# ASSIGNMENT
Up to and including the line with "- Spin: spinor", reproduce the listing below exactly, beginning at its first line.

# DATA FOR REVIEW
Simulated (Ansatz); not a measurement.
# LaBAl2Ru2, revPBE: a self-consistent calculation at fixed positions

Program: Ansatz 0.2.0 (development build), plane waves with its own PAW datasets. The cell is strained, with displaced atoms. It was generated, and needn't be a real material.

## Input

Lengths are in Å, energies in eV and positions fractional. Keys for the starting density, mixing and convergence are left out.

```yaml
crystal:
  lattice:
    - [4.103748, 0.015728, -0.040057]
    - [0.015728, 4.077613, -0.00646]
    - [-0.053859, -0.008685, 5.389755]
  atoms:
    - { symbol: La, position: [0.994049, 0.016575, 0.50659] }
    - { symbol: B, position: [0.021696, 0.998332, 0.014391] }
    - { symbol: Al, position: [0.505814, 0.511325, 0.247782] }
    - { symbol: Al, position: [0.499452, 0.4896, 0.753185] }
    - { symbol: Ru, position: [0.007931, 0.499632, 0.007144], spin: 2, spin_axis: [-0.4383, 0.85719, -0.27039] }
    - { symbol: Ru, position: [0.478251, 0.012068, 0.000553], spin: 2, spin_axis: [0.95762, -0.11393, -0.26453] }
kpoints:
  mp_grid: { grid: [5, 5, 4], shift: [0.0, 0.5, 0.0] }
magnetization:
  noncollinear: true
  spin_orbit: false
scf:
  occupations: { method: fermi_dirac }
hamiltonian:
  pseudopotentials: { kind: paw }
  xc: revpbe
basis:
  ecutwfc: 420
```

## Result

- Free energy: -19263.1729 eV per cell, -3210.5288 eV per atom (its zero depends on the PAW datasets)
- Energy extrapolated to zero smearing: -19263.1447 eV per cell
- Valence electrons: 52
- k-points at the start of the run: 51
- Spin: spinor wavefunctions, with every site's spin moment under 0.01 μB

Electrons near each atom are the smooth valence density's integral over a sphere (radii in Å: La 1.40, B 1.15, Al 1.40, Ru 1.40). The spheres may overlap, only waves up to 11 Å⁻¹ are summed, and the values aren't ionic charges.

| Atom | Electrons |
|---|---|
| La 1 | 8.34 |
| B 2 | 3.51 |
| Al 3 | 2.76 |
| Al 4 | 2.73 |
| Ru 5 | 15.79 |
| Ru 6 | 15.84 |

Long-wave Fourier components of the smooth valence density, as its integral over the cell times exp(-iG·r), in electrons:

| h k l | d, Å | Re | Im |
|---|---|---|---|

# WRITTEN RESPONSE
Simulated (Ansatz); not a measurement.
# LaBAl2Ru2, revPBE: a self-consistent calculation at fixed positions

Program: Ansatz 0.2.0 (development build), plane waves with its own PAW datasets. The cell is strained, with displaced atoms. It was generated, and needn't be a real material.

## Input

Lengths are in Å, energies in eV and positions fractional. Keys for the starting density, mixing and convergence are left out.

```yaml
crystal:
  lattice:
    - [4.103748, 0.015728, -0.040057]
    - [0.015728, 4.077613, -0.00646]
    - [-0.053859, -0.008685, 5.389755]
  atoms:
    - { symbol: La, position: [0.994049, 0.016575, 0.50659] }
    - { symbol: B, position: [0.021696, 0.998332, 0.014391] }
    - { symbol: Al, position: [0.505814, 0.511325, 0.247782] }
    - { symbol: Al, position: [0.499452, 0.4896, 0.753185] }
    - { symbol: Ru, position: [0.007931, 0.499632, 0.007144], spin: 2, spin_axis: [-0.4383, 0.85719, -0.27039] }
    - { symbol: Ru, position: [0.478251, 0.012068, 0.000553], spin: 2, spin_axis: [0.95762, -0.11393, -0.26453] }
kpoints:
  mp_grid: { grid: [5, 5, 4], shift: [0.0, 0.5, 0.0] }
magnetization:
  noncollinear: true
  spin_orbit: false
scf:
  occupations: { method: fermi_dirac }
hamiltonian:
  pseudopotentials: { kind: paw }
  xc: revpbe
basis:
  ecutwfc: 420
```

## Result

- Free energy: -19263.1729 eV per cell, -3210.5288 eV per atom (its zero depends on the PAW datasets)
- Energy extrapolated to zero smearing: -19263.1447 eV per cell
- Valence electrons: 52
- k-points at the start of the run: 51
- Spin: spinor wavefunctions, with every site's spin moment under 0.01 μB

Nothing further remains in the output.